# Action item:
Recreate the entire listing that appears below, exactly.

# Entries provided:
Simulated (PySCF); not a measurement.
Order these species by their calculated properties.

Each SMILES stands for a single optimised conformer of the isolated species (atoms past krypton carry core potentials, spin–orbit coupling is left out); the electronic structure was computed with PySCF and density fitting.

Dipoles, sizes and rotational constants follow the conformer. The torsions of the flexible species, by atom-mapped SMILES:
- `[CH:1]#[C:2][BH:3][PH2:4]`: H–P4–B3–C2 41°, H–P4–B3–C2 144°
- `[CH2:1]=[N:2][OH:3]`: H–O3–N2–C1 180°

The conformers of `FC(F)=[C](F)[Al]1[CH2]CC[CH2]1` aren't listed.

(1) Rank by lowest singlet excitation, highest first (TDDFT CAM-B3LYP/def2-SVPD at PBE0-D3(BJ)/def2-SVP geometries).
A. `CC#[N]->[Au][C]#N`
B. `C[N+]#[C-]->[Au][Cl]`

# Answer section:
Simulated (PySCF); not a measurement.
Order these species by their calculated properties.

Each SMILES stands for a single optimised conformer of the isolated species (atoms past krypton carry core potentials, spin–orbit coupling is left out); the electronic structure was computed with PySCF and density fitting.

Dipoles, sizes and rotational constants follow the conformer. The torsions of the flexible species, by atom-mapped SMILES:
- `[CH:1]#[C:2][BH:3][PH2:4]`: H–P4–B3–C2 41°, H–P4–B3–C2 144°
- `[CH2:1]=[N:2][OH:3]`: H–O3–N2–C1 180°

The conformers of `FC(F)=[C](F)[Al]1[CH2]CC[CH2]1` aren't listed.

(1) Rank by lowest singlet excitation, highest first (TDDFT CAM-B3LYP/def2-SVPD at PBE0-D3(BJ)/def2-SVP geometries).
A. `CC#[N]->[Au][C]#N`
B. `C[N+]#[C-]->[Au][Cl]`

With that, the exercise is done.